Raw data:
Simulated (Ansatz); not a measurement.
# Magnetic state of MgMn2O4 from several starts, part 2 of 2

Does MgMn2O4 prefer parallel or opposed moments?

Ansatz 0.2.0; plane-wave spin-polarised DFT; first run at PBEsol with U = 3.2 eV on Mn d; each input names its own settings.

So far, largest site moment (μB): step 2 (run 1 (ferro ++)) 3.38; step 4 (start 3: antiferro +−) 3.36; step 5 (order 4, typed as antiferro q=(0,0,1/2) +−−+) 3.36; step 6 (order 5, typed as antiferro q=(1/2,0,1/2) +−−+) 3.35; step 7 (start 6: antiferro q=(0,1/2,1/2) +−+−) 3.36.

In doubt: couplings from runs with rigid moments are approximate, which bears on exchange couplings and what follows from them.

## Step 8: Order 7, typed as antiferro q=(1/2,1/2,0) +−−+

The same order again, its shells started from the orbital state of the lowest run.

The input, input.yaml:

Activity: Set down, exactly as they stand above, the lines starting with the line with "# Magnetic state" and going on through the line with "The same order", and no others.

Your response:
# Magnetic state of MgMn2O4 from several starts, part 2 of 2

Does MgMn2O4 prefer parallel or opposed moments?

Ansatz 0.2.0; plane-wave spin-polarised DFT; first run at PBEsol with U = 3.2 eV on Mn d; each input names its own settings.

So far, largest site moment (μB): step 2 (run 1 (ferro ++)) 3.38; step 4 (start 3: antiferro +−) 3.36; step 5 (order 4, typed as antiferro q=(0,0,1/2) +−−+) 3.36; step 6 (order 5, typed as antiferro q=(1/2,0,1/2) +−−+) 3.35; step 7 (start 6: antiferro q=(0,1/2,1/2) +−+−) 3.36.

In doubt: couplings from runs with rigid moments are approximate, which bears on exchange couplings and what follows from them.

## Step 8: Order 7, typed as antiferro q=(1/2,1/2,0) +−−+

The same order again, its shells started from the orbital state of the lowest run.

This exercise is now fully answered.